+++++
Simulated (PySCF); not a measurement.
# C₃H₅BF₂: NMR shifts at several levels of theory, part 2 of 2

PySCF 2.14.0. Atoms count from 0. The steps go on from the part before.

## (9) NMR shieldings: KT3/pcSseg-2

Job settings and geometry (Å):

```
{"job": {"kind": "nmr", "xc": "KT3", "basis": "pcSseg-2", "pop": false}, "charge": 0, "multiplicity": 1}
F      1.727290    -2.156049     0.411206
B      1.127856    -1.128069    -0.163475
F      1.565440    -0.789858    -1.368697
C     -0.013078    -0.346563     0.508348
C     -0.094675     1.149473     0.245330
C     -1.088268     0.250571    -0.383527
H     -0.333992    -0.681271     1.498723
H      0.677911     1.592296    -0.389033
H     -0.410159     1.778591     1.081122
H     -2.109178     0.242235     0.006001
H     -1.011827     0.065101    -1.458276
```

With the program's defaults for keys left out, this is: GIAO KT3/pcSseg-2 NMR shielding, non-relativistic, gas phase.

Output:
+++++

## Assigned task
All of the material above should be reproduced exactly.

## Answer box
Simulated (PySCF); not a measurement.
# C₃H₅BF₂: NMR shifts at several levels of theory, part 2 of 2

PySCF 2.14.0. Atoms count from 0. The steps go on from the part before.

## (9) NMR shieldings: KT3/pcSseg-2

Job settings and geometry (Å):

```
{"job": {"kind": "nmr", "xc": "KT3", "basis": "pcSseg-2", "pop": false}, "charge": 0, "multiplicity": 1}
F      1.727290    -2.156049     0.411206
B      1.127856    -1.128069    -0.163475
F      1.565440    -0.789858    -1.368697
C     -0.013078    -0.346563     0.508348
C     -0.094675     1.149473     0.245330
C     -1.088268     0.250571    -0.383527
H     -0.333992    -0.681271     1.498723
H      0.677911     1.592296    -0.389033
H     -0.410159     1.778591     1.081122
H     -2.109178     0.242235     0.006001
H     -1.011827     0.065101    -1.458276
```

With the program's defaults for keys left out, this is: GIAO KT3/pcSseg-2 NMR shielding, non-relativistic, gas phase.

Output:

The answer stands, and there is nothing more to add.